• Work request: Transcribe the data underneath exactly, keeping every word in place.

----- The data -----

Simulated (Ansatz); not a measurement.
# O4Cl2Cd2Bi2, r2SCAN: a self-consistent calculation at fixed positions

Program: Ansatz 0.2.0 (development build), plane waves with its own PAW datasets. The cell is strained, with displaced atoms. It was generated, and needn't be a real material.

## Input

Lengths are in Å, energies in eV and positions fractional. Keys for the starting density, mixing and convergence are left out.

-----

• Exercise solution:
Simulated (Ansatz); not a measurement.
# O4Cl2Cd2Bi2, r2SCAN: a self-consistent calculation at fixed positions

Program: Ansatz 0.2.0 (development build), plane waves with its own PAW datasets. The cell is strained, with displaced atoms. It was generated, and needn't be a real material.

## Input

Lengths are in Å, energies in eV and positions fractional. Keys for the starting density, mixing and convergence are left out.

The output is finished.